---*---

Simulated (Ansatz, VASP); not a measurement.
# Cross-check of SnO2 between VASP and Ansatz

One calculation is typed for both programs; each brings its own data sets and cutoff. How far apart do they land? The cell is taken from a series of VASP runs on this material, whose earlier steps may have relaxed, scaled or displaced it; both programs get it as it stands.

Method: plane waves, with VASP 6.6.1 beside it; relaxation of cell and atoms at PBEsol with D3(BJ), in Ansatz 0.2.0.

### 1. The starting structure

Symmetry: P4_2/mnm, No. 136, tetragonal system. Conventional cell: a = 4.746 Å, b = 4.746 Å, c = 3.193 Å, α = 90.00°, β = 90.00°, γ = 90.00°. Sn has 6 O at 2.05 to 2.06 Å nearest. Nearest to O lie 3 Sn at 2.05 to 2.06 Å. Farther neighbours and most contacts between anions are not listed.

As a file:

---*---

Required action:
Each line above is to be reproduced exactly.

Task result:
Simulated (Ansatz, VASP); not a measurement.
# Cross-check of SnO2 between VASP and Ansatz

One calculation is typed for both programs; each brings its own data sets and cutoff. How far apart do they land? The cell is taken from a series of VASP runs on this material, whose earlier steps may have relaxed, scaled or displaced it; both programs get it as it stands.

Method: plane waves, with VASP 6.6.1 beside it; relaxation of cell and atoms at PBEsol with D3(BJ), in Ansatz 0.2.0.

### 1. The starting structure

Symmetry: P4_2/mnm, No. 136, tetragonal system. Conventional cell: a = 4.746 Å, b = 4.746 Å, c = 3.193 Å, α = 90.00°, β = 90.00°, γ = 90.00°. Sn has 6 O at 2.05 to 2.06 Å nearest. Nearest to O lie 3 Sn at 2.05 to 2.06 Å. Farther neighbours and most contacts between anions are not listed.

As a file:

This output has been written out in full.